▶ _WORK ITEM_
Set down each line from the start of the material exactly, please, up to and including the one that contains "Symmetry constrained the".

▶ _RECORDED DATA_
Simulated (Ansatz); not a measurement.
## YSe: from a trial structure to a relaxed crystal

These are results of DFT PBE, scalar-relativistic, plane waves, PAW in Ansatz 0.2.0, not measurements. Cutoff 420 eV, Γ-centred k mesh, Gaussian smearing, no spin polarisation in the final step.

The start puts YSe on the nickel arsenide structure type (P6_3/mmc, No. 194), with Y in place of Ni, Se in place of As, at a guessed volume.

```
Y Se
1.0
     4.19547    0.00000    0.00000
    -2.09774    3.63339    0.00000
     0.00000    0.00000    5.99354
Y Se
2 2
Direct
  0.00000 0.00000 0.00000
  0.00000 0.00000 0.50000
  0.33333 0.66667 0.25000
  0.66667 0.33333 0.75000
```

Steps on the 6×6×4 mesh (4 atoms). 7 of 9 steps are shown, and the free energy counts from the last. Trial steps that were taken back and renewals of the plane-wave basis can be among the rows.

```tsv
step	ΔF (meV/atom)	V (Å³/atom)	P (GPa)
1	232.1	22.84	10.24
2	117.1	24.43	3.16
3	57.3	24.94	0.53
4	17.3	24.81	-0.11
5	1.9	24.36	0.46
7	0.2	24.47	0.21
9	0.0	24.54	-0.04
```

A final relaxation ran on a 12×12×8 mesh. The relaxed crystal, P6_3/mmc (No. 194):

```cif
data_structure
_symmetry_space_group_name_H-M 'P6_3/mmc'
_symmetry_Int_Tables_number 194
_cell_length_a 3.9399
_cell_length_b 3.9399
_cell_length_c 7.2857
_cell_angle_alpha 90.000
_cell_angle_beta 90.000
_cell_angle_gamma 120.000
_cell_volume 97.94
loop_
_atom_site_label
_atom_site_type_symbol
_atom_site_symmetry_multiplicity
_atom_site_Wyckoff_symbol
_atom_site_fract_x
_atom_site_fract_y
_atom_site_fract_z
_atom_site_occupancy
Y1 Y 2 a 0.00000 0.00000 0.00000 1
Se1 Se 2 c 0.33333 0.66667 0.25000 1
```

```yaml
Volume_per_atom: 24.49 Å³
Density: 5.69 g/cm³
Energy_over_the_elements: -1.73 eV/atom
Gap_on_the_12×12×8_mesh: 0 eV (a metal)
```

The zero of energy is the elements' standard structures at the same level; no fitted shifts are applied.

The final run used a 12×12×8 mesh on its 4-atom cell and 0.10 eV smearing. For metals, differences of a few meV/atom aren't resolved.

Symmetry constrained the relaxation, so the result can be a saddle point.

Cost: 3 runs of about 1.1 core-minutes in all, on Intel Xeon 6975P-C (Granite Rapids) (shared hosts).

▶ _TASK RESULT_
Simulated (Ansatz); not a measurement.
## YSe: from a trial structure to a relaxed crystal

These are results of DFT PBE, scalar-relativistic, plane waves, PAW in Ansatz 0.2.0, not measurements. Cutoff 420 eV, Γ-centred k mesh, Gaussian smearing, no spin polarisation in the final step.

The start puts YSe on the nickel arsenide structure type (P6_3/mmc, No. 194), with Y in place of Ni, Se in place of As, at a guessed volume.

```
Y Se
1.0
     4.19547    0.00000    0.00000
    -2.09774    3.63339    0.00000
     0.00000    0.00000    5.99354
Y Se
2 2
Direct
  0.00000 0.00000 0.00000
  0.00000 0.00000 0.50000
  0.33333 0.66667 0.25000
  0.66667 0.33333 0.75000
```

Steps on the 6×6×4 mesh (4 atoms). 7 of 9 steps are shown, and the free energy counts from the last. Trial steps that were taken back and renewals of the plane-wave basis can be among the rows.

```tsv
step	ΔF (meV/atom)	V (Å³/atom)	P (GPa)
1	232.1	22.84	10.24
2	117.1	24.43	3.16
3	57.3	24.94	0.53
4	17.3	24.81	-0.11
5	1.9	24.36	0.46
7	0.2	24.47	0.21
9	0.0	24.54	-0.04
```

A final relaxation ran on a 12×12×8 mesh. The relaxed crystal, P6_3/mmc (No. 194):

```cif
data_structure
_symmetry_space_group_name_H-M 'P6_3/mmc'
_symmetry_Int_Tables_number 194
_cell_length_a 3.9399
_cell_length_b 3.9399
_cell_length_c 7.2857
_cell_angle_alpha 90.000
_cell_angle_beta 90.000
_cell_angle_gamma 120.000
_cell_volume 97.94
loop_
_atom_site_label
_atom_site_type_symbol
_atom_site_symmetry_multiplicity
_atom_site_Wyckoff_symbol
_atom_site_fract_x
_atom_site_fract_y
_atom_site_fract_z
_atom_site_occupancy
Y1 Y 2 a 0.00000 0.00000 0.00000 1
Se1 Se 2 c 0.33333 0.66667 0.25000 1
```

```yaml
Volume_per_atom: 24.49 Å³
Density: 5.69 g/cm³
Energy_over_the_elements: -1.73 eV/atom
Gap_on_the_12×12×8_mesh: 0 eV (a metal)
```

The zero of energy is the elements' standard structures at the same level; no fitted shifts are applied.

The final run used a 12×12×8 mesh on its 4-atom cell and 0.10 eV smearing. For metals, differences of a few meV/atom aren't resolved.

Symmetry constrained the relaxation, so the result can be a saddle point.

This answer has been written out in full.